### Task item
Return the records exactly as they are.

------------------------------------------------
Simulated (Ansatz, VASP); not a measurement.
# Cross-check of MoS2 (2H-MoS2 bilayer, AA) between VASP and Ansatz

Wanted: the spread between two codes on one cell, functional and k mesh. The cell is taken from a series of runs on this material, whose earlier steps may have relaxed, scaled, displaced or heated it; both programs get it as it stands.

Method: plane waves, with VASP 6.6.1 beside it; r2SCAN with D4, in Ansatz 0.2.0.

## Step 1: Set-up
------------------------------------------------

### Task solution
Simulated (Ansatz, VASP); not a measurement.
# Cross-check of MoS2 (2H-MoS2 bilayer, AA) between VASP and Ansatz

Wanted: the spread between two codes on one cell, functional and k mesh. The cell is taken from a series of runs on this material, whose earlier steps may have relaxed, scaled, displaced or heated it; both programs get it as it stands.

Method: plane waves, with VASP 6.6.1 beside it; r2SCAN with D4, in Ansatz 0.2.0.

## Step 1: Set-up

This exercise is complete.